Required action:
Print every line of the listing below, starting with the line that holds "waves, PAW |" and going on through the line that holds "from the codes.", both included, and print nothing else.

Data extract:
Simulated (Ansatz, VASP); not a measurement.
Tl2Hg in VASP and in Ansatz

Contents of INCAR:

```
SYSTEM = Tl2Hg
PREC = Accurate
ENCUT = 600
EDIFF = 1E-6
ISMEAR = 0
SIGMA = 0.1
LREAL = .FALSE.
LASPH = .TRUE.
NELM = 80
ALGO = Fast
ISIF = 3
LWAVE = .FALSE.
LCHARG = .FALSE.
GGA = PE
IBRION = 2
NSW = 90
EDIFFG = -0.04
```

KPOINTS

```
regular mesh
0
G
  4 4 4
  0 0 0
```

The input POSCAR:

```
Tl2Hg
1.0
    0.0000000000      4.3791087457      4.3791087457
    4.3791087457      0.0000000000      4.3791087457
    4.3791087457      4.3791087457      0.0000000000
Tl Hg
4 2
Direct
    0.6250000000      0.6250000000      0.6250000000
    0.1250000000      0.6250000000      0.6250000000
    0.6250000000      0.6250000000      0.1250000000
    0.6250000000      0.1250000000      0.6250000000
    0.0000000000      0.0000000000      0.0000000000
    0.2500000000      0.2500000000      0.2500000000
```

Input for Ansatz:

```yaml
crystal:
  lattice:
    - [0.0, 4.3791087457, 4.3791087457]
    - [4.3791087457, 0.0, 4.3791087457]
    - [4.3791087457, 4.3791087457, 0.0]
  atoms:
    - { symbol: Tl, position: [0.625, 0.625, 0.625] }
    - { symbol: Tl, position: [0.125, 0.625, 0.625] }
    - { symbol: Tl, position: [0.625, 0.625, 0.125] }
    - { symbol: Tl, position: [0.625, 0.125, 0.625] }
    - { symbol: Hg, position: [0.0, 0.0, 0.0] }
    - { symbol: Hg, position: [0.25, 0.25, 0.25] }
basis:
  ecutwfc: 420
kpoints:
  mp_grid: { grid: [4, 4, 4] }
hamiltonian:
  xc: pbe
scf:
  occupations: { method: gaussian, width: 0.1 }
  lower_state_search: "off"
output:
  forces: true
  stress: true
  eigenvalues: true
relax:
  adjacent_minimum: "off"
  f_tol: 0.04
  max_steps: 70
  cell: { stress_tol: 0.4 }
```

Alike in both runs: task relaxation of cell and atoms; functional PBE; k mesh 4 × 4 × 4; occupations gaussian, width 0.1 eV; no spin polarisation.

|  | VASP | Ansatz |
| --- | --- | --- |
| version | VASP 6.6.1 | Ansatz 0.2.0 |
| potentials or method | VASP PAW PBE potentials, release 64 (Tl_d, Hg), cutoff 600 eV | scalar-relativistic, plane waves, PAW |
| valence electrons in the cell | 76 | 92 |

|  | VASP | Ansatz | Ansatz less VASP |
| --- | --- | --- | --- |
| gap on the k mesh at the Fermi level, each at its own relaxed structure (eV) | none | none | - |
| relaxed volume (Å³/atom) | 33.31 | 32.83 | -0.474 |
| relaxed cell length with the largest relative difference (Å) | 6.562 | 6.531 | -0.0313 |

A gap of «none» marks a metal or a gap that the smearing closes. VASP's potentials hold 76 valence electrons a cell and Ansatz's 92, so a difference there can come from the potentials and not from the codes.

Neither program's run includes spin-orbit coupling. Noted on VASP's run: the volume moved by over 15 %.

Written response:
| potentials or method | VASP PAW PBE potentials, release 64 (Tl_d, Hg), cutoff 600 eV | scalar-relativistic, plane waves, PAW |
| valence electrons in the cell | 76 | 92 |

|  | VASP | Ansatz | Ansatz less VASP |
| --- | --- | --- | --- |
| gap on the k mesh at the Fermi level, each at its own relaxed structure (eV) | none | none | - |
| relaxed volume (Å³/atom) | 33.31 | 32.83 | -0.474 |
| relaxed cell length with the largest relative difference (Å) | 6.562 | 6.531 | -0.0313 |

A gap of «none» marks a metal or a gap that the smearing closes. VASP's potentials hold 76 valence electrons a cell and Ansatz's 92, so a difference there can come from the potentials and not from the codes.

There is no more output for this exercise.